• **EXERCISE**:
Copy out exactly the lines from the start of the data to the line containing "NELMDL = -8 |". Include both.

• **DATA TO EXAMINE**:
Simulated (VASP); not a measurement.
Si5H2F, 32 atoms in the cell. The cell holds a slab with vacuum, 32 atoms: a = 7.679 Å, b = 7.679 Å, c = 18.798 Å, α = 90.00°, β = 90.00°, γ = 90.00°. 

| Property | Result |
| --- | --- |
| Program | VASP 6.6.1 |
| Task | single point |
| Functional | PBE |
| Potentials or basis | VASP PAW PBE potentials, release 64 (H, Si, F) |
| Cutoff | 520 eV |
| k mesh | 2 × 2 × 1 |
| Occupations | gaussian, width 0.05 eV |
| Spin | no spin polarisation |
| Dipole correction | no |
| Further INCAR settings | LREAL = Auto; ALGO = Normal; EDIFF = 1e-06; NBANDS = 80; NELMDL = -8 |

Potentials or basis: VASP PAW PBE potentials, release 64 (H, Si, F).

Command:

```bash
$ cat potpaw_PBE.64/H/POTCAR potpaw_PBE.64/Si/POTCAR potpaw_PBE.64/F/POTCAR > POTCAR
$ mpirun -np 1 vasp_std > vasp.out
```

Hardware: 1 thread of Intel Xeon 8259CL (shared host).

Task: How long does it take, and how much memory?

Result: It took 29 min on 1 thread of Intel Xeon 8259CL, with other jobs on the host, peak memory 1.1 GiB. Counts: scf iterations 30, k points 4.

• **WRITTEN RESPONSE**:
Simulated (VASP); not a measurement.
Si5H2F, 32 atoms in the cell. The cell holds a slab with vacuum, 32 atoms: a = 7.679 Å, b = 7.679 Å, c = 18.798 Å, α = 90.00°, β = 90.00°, γ = 90.00°. 

| Property | Result |
| --- | --- |
| Program | VASP 6.6.1 |
| Task | single point |
| Functional | PBE |
| Potentials or basis | VASP PAW PBE potentials, release 64 (H, Si, F) |
| Cutoff | 520 eV |
| k mesh | 2 × 2 × 1 |
| Occupations | gaussian, width 0.05 eV |
| Spin | no spin polarisation |
| Dipole correction | no |
| Further INCAR settings | LREAL = Auto; ALGO = Normal; EDIFF = 1e-06; NBANDS = 80; NELMDL = -8 |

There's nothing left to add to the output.